━━━ DATA FOR ANALYSIS

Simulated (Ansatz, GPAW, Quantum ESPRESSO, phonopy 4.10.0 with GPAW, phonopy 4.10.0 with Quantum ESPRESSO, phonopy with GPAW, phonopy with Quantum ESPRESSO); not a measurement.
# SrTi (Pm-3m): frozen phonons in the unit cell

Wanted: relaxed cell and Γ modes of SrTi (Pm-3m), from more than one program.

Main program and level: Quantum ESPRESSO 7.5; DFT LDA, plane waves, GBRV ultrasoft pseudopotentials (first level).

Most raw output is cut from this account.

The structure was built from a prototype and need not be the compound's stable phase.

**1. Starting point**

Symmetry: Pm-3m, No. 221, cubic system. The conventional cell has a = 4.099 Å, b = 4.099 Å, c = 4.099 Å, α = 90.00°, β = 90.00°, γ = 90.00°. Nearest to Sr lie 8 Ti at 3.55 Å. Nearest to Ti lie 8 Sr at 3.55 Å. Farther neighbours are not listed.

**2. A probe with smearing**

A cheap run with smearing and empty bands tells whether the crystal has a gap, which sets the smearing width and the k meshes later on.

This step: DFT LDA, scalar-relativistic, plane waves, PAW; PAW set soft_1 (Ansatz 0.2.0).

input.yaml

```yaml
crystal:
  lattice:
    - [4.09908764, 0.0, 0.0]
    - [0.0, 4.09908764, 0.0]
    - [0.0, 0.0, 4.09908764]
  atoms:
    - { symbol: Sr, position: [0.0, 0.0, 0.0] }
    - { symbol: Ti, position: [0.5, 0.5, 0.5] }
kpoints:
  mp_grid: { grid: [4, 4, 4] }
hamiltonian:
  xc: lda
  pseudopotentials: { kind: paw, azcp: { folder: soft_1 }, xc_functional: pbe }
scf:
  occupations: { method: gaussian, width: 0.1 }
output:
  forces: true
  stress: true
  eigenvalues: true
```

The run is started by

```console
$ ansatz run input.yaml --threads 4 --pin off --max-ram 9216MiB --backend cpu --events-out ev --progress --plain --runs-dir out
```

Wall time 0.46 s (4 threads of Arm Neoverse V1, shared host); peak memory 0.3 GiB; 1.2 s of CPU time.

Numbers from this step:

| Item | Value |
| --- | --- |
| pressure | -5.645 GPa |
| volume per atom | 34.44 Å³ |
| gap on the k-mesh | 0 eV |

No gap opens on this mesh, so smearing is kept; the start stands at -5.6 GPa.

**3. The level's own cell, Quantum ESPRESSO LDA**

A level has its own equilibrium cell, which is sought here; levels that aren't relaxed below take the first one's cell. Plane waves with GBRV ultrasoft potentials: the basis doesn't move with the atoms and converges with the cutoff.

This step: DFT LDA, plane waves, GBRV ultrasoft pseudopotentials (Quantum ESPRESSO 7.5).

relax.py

━━━━━━

• REQUIREMENT: Set down exactly the lines of the data above, beginning with the line that has "Most raw output is cut from this account." and ending with the line that has "Quantum ESPRESSO LDA**", and no others.

• WORKED SOLUTION:
Most raw output is cut from this account.

The structure was built from a prototype and need not be the compound's stable phase.

**1. Starting point**

Symmetry: Pm-3m, No. 221, cubic system. The conventional cell has a = 4.099 Å, b = 4.099 Å, c = 4.099 Å, α = 90.00°, β = 90.00°, γ = 90.00°. Nearest to Sr lie 8 Ti at 3.55 Å. Nearest to Ti lie 8 Sr at 3.55 Å. Farther neighbours are not listed.

**2. A probe with smearing**

A cheap run with smearing and empty bands tells whether the crystal has a gap, which sets the smearing width and the k meshes later on.

This step: DFT LDA, scalar-relativistic, plane waves, PAW; PAW set soft_1 (Ansatz 0.2.0).

input.yaml

```yaml
crystal:
  lattice:
    - [4.09908764, 0.0, 0.0]
    - [0.0, 4.09908764, 0.0]
    - [0.0, 0.0, 4.09908764]
  atoms:
    - { symbol: Sr, position: [0.0, 0.0, 0.0] }
    - { symbol: Ti, position: [0.5, 0.5, 0.5] }
kpoints:
  mp_grid: { grid: [4, 4, 4] }
hamiltonian:
  xc: lda
  pseudopotentials: { kind: paw, azcp: { folder: soft_1 }, xc_functional: pbe }
scf:
  occupations: { method: gaussian, width: 0.1 }
output:
  forces: true
  stress: true
  eigenvalues: true
```

The run is started by

```console
$ ansatz run input.yaml --threads 4 --pin off --max-ram 9216MiB --backend cpu --events-out ev --progress --plain --runs-dir out
```

Wall time 0.46 s (4 threads of Arm Neoverse V1, shared host); peak memory 0.3 GiB; 1.2 s of CPU time.

Numbers from this step:

| Item | Value |
| --- | --- |
| pressure | -5.645 GPa |
| volume per atom | 34.44 Å³ |
| gap on the k-mesh | 0 eV |

No gap opens on this mesh, so smearing is kept; the start stands at -5.6 GPa.

**3. The level's own cell, Quantum ESPRESSO LDA**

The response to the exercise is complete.